> _Dataset content_
┏━━

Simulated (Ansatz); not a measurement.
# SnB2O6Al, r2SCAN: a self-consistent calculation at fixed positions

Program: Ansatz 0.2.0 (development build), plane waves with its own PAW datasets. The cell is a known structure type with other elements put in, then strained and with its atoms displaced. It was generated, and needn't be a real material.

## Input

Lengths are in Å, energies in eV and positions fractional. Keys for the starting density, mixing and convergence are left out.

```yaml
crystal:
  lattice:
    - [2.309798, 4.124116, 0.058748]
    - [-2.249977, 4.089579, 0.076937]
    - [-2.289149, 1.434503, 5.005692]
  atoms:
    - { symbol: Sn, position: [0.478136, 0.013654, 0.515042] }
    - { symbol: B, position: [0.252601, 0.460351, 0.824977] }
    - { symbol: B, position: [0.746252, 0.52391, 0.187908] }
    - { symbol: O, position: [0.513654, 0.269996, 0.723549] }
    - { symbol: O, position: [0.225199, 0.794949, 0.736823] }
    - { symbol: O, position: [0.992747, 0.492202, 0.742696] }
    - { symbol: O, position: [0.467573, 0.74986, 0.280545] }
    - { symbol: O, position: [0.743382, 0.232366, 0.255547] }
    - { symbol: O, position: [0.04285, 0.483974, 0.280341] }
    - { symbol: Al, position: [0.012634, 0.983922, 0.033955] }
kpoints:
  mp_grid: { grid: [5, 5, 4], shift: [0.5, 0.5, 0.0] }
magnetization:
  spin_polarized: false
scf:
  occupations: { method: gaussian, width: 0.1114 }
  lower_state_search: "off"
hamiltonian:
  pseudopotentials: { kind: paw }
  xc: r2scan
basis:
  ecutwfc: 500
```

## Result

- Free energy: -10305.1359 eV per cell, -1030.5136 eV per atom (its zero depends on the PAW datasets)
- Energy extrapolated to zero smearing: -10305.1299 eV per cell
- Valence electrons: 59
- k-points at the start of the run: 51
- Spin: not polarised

┗━━

> _Work item_
Restate the entries above word for word, beginning with their first line and ending with the line holding "- k-points at the start of the run: 51"; omit everything else.

> _Task response_
Simulated (Ansatz); not a measurement.
# SnB2O6Al, r2SCAN: a self-consistent calculation at fixed positions

Program: Ansatz 0.2.0 (development build), plane waves with its own PAW datasets. The cell is a known structure type with other elements put in, then strained and with its atoms displaced. It was generated, and needn't be a real material.

## Input

Lengths are in Å, energies in eV and positions fractional. Keys for the starting density, mixing and convergence are left out.

```yaml
crystal:
  lattice:
    - [2.309798, 4.124116, 0.058748]
    - [-2.249977, 4.089579, 0.076937]
    - [-2.289149, 1.434503, 5.005692]
  atoms:
    - { symbol: Sn, position: [0.478136, 0.013654, 0.515042] }
    - { symbol: B, position: [0.252601, 0.460351, 0.824977] }
    - { symbol: B, position: [0.746252, 0.52391, 0.187908] }
    - { symbol: O, position: [0.513654, 0.269996, 0.723549] }
    - { symbol: O, position: [0.225199, 0.794949, 0.736823] }
    - { symbol: O, position: [0.992747, 0.492202, 0.742696] }
    - { symbol: O, position: [0.467573, 0.74986, 0.280545] }
    - { symbol: O, position: [0.743382, 0.232366, 0.255547] }
    - { symbol: O, position: [0.04285, 0.483974, 0.280341] }
    - { symbol: Al, position: [0.012634, 0.983922, 0.033955] }
kpoints:
  mp_grid: { grid: [5, 5, 4], shift: [0.5, 0.5, 0.0] }
magnetization:
  spin_polarized: false
scf:
  occupations: { method: gaussian, width: 0.1114 }
  lower_state_search: "off"
hamiltonian:
  pseudopotentials: { kind: paw }
  xc: r2scan
basis:
  ecutwfc: 500
```

## Result

- Free energy: -10305.1359 eV per cell, -1030.5136 eV per atom (its zero depends on the PAW datasets)
- Energy extrapolated to zero smearing: -10305.1299 eV per cell
- Valence electrons: 59
- k-points at the start of the run: 51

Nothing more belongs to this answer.